REQUIRED ACTION -
The answer must be every entry, given again word for word.

LISTED RECORDS -
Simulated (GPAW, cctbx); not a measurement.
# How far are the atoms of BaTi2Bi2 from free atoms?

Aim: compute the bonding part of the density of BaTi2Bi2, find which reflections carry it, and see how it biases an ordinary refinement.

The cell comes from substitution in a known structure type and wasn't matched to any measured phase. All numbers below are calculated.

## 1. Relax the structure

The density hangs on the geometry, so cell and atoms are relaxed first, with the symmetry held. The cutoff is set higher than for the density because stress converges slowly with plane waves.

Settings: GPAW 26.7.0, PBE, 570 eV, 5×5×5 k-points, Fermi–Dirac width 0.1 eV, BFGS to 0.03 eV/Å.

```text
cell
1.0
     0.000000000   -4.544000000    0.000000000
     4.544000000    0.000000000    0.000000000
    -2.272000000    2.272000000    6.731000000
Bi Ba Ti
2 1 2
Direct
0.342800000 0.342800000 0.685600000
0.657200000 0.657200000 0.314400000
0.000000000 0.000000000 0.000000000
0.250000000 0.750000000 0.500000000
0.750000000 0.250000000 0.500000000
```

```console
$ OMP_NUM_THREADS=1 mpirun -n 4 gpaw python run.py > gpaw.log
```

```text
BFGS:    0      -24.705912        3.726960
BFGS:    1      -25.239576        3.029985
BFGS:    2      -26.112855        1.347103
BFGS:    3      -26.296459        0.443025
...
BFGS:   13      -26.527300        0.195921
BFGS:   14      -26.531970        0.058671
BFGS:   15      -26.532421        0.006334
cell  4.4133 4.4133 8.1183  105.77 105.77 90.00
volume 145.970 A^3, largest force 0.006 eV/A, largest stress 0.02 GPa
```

YOUR RESPONSE -
Simulated (GPAW, cctbx); not a measurement.
# How far are the atoms of BaTi2Bi2 from free atoms?

Aim: compute the bonding part of the density of BaTi2Bi2, find which reflections carry it, and see how it biases an ordinary refinement.

The cell comes from substitution in a known structure type and wasn't matched to any measured phase. All numbers below are calculated.

## 1. Relax the structure

The density hangs on the geometry, so cell and atoms are relaxed first, with the symmetry held. The cutoff is set higher than for the density because stress converges slowly with plane waves.

Settings: GPAW 26.7.0, PBE, 570 eV, 5×5×5 k-points, Fermi–Dirac width 0.1 eV, BFGS to 0.03 eV/Å.

```text
cell
1.0
     0.000000000   -4.544000000    0.000000000
     4.544000000    0.000000000    0.000000000
    -2.272000000    2.272000000    6.731000000
Bi Ba Ti
2 1 2
Direct
0.342800000 0.342800000 0.685600000
0.657200000 0.657200000 0.314400000
0.000000000 0.000000000 0.000000000
0.250000000 0.750000000 0.500000000
0.750000000 0.250000000 0.500000000
```

```console
$ OMP_NUM_THREADS=1 mpirun -n 4 gpaw python run.py > gpaw.log
```

```text
BFGS:    0      -24.705912        3.726960
BFGS:    1      -25.239576        3.029985
BFGS:    2      -26.112855        1.347103
BFGS:    3      -26.296459        0.443025
...
BFGS:   13      -26.527300        0.195921
BFGS:   14      -26.531970        0.058671
BFGS:   15      -26.532421        0.006334
cell  4.4133 4.4133 8.1183  105.77 105.77 90.00
volume 145.970 A^3, largest force 0.006 eV/A, largest stress 0.02 GPa
```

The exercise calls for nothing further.